§ **REQUIREMENT**: Give the listing below again in full, exactly as written.

§ **GIVEN ENTRIES**:
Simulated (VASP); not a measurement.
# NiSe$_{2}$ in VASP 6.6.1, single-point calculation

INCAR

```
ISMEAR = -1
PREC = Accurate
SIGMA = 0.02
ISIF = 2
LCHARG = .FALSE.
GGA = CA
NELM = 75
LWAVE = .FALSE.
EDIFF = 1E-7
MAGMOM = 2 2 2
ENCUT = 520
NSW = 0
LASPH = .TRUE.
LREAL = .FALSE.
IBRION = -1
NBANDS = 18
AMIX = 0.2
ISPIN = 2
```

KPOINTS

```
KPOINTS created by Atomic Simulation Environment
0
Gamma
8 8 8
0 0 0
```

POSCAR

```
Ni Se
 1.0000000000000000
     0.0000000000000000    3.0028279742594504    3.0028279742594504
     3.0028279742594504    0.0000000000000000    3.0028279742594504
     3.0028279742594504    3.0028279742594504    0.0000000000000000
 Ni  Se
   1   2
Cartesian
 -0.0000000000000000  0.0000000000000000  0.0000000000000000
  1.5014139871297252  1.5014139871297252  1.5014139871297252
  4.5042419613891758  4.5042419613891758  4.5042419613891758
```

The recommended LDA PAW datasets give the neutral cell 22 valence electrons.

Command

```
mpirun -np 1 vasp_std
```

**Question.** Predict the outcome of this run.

§ **REPLY**:
Simulated (VASP); not a measurement.
# NiSe$_{2}$ in VASP 6.6.1, single-point calculation

INCAR

```
ISMEAR = -1
PREC = Accurate
SIGMA = 0.02
ISIF = 2
LCHARG = .FALSE.
GGA = CA
NELM = 75
LWAVE = .FALSE.
EDIFF = 1E-7
MAGMOM = 2 2 2
ENCUT = 520
NSW = 0
LASPH = .TRUE.
LREAL = .FALSE.
IBRION = -1
NBANDS = 18
AMIX = 0.2
ISPIN = 2
```

KPOINTS

```
KPOINTS created by Atomic Simulation Environment
0
Gamma
8 8 8
0 0 0
```

POSCAR

```
Ni Se
 1.0000000000000000
     0.0000000000000000    3.0028279742594504    3.0028279742594504
     3.0028279742594504    0.0000000000000000    3.0028279742594504
     3.0028279742594504    3.0028279742594504    0.0000000000000000
 Ni  Se
   1   2
Cartesian
 -0.0000000000000000  0.0000000000000000  0.0000000000000000
  1.5014139871297252  1.5014139871297252  1.5014139871297252
  4.5042419613891758  4.5042419613891758  4.5042419613891758
```

The recommended LDA PAW datasets give the neutral cell 22 valence electrons.

Command

```
mpirun -np 1 vasp_std
```

**Question.** Predict the outcome of this run.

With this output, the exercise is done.